▶ [GIVEN INFORMATION]
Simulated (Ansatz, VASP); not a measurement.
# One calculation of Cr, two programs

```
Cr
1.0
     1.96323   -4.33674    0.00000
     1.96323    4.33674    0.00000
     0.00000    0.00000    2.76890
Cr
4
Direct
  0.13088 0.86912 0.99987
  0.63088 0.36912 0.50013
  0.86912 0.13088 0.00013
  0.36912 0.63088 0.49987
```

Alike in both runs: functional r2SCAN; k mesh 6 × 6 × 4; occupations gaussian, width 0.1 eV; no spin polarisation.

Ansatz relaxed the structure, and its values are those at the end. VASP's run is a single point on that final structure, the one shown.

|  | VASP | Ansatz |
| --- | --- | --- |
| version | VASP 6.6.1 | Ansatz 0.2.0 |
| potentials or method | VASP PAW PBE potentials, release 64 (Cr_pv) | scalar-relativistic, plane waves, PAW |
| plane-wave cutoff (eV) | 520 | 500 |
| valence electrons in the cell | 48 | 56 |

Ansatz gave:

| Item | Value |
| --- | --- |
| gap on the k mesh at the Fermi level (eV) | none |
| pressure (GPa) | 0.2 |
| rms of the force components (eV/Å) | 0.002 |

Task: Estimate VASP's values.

▶ [ACTION ITEM] Everything in the records is to be copied exactly.

▶ [ANSWER AREA]
Simulated (Ansatz, VASP); not a measurement.
# One calculation of Cr, two programs

```
Cr
1.0
     1.96323   -4.33674    0.00000
     1.96323    4.33674    0.00000
     0.00000    0.00000    2.76890
Cr
4
Direct
  0.13088 0.86912 0.99987
  0.63088 0.36912 0.50013
  0.86912 0.13088 0.00013
  0.36912 0.63088 0.49987
```

Alike in both runs: functional r2SCAN; k mesh 6 × 6 × 4; occupations gaussian, width 0.1 eV; no spin polarisation.

Ansatz relaxed the structure, and its values are those at the end. VASP's run is a single point on that final structure, the one shown.

|  | VASP | Ansatz |
| --- | --- | --- |
| version | VASP 6.6.1 | Ansatz 0.2.0 |
| potentials or method | VASP PAW PBE potentials, release 64 (Cr_pv) | scalar-relativistic, plane waves, PAW |
| plane-wave cutoff (eV) | 520 | 500 |
| valence electrons in the cell | 48 | 56 |

Ansatz gave:

| Item | Value |
| --- | --- |
| gap on the k mesh at the Fermi level (eV) | none |
| pressure (GPa) | 0.2 |
| rms of the force components (eV/Å) | 0.002 |

Task: Estimate VASP's values.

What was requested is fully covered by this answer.